Brief:
Output must match the data below exactly from its first line through the line that contains "Band structure and", with no other line.

Dataset records:
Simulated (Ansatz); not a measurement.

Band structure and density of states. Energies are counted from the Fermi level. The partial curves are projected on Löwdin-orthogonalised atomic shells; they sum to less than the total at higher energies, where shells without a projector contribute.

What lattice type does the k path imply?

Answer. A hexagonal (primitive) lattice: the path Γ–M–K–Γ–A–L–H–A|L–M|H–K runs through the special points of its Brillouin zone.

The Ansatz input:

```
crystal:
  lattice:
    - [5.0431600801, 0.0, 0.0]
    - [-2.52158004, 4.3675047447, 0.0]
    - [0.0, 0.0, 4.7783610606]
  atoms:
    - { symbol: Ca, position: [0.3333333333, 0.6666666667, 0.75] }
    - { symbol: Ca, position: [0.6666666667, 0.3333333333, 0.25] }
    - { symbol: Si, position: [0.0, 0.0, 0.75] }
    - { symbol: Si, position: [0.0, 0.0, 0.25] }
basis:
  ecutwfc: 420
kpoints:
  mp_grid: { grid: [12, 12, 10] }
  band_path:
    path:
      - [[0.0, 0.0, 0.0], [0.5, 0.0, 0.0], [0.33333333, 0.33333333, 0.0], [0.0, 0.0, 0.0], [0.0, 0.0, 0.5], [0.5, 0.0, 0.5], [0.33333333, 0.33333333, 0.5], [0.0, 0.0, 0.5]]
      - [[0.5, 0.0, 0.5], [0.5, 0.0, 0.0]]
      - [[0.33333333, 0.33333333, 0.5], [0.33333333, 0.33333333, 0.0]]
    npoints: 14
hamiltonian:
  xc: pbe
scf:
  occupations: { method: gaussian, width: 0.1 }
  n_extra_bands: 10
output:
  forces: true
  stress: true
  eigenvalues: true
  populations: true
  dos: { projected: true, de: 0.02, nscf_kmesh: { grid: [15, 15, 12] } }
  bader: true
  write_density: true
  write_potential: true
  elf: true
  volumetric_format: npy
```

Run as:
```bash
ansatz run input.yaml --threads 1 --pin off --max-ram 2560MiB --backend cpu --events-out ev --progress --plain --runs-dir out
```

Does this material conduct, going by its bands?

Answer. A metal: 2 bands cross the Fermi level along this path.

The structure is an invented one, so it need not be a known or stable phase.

Answer box:
Simulated (Ansatz); not a measurement.

Band structure and density of states. Energies are counted from the Fermi level. The partial curves are projected on Löwdin-orthogonalised atomic shells; they sum to less than the total at higher energies, where shells without a projector contribute.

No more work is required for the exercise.